------

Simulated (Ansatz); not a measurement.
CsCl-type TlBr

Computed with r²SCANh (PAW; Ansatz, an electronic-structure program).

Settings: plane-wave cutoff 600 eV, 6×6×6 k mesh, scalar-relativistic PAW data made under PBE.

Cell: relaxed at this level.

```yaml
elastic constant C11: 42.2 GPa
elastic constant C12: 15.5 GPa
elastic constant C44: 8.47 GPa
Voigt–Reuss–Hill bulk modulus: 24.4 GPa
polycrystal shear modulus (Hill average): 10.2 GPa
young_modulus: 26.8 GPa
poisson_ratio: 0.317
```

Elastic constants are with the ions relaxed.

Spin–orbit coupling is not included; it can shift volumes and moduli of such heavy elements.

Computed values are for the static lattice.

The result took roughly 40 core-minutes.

------

- Assignment
All of the material above should be printed out in full, word for word.

- Problem solution
Simulated (Ansatz); not a measurement.
CsCl-type TlBr

Computed with r²SCANh (PAW; Ansatz, an electronic-structure program).

Settings: plane-wave cutoff 600 eV, 6×6×6 k mesh, scalar-relativistic PAW data made under PBE.

Cell: relaxed at this level.

```yaml
elastic constant C11: 42.2 GPa
elastic constant C12: 15.5 GPa
elastic constant C44: 8.47 GPa
Voigt–Reuss–Hill bulk modulus: 24.4 GPa
polycrystal shear modulus (Hill average): 10.2 GPa
young_modulus: 26.8 GPa
poisson_ratio: 0.317
```

Elastic constants are with the ions relaxed.

Spin–orbit coupling is not included; it can shift volumes and moduli of such heavy elements.

Computed values are for the static lattice.

The result took roughly 40 core-minutes.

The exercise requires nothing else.